## EXERCISE
Reproduce the opening lines of the records exactly, please, stopping after the line that contains "Hardware: 2 threads".

### DATASET ENTRIES ###
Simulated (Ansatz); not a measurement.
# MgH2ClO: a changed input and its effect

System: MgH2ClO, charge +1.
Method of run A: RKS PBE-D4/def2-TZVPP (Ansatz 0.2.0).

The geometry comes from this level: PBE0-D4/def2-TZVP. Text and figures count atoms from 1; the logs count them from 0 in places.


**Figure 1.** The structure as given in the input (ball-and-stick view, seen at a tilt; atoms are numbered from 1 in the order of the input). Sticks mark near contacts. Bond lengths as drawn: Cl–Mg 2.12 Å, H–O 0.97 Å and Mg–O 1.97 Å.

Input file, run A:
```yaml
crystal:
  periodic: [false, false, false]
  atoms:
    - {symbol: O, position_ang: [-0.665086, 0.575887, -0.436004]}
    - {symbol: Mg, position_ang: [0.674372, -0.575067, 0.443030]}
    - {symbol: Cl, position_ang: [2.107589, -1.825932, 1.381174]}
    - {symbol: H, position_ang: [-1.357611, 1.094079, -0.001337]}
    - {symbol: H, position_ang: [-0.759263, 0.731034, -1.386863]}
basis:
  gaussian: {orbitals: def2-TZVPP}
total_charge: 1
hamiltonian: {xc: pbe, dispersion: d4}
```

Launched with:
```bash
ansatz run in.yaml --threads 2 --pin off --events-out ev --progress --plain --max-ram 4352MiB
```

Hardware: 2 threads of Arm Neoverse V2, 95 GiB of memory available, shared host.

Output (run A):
###

## EXERCISE SOLUTION
Simulated (Ansatz); not a measurement.
# MgH2ClO: a changed input and its effect

System: MgH2ClO, charge +1.
Method of run A: RKS PBE-D4/def2-TZVPP (Ansatz 0.2.0).

The geometry comes from this level: PBE0-D4/def2-TZVP. Text and figures count atoms from 1; the logs count them from 0 in places.


**Figure 1.** The structure as given in the input (ball-and-stick view, seen at a tilt; atoms are numbered from 1 in the order of the input). Sticks mark near contacts. Bond lengths as drawn: Cl–Mg 2.12 Å, H–O 0.97 Å and Mg–O 1.97 Å.

Input file, run A:
```yaml
crystal:
  periodic: [false, false, false]
  atoms:
    - {symbol: O, position_ang: [-0.665086, 0.575887, -0.436004]}
    - {symbol: Mg, position_ang: [0.674372, -0.575067, 0.443030]}
    - {symbol: Cl, position_ang: [2.107589, -1.825932, 1.381174]}
    - {symbol: H, position_ang: [-1.357611, 1.094079, -0.001337]}
    - {symbol: H, position_ang: [-0.759263, 0.731034, -1.386863]}
basis:
  gaussian: {orbitals: def2-TZVPP}
total_charge: 1
hamiltonian: {xc: pbe, dispersion: d4}
```

Launched with:
```bash
ansatz run in.yaml --threads 2 --pin off --events-out ev --progress --plain --max-ram 4352MiB
```

Hardware: 2 threads of Arm Neoverse V2, 95 GiB of memory available, shared host.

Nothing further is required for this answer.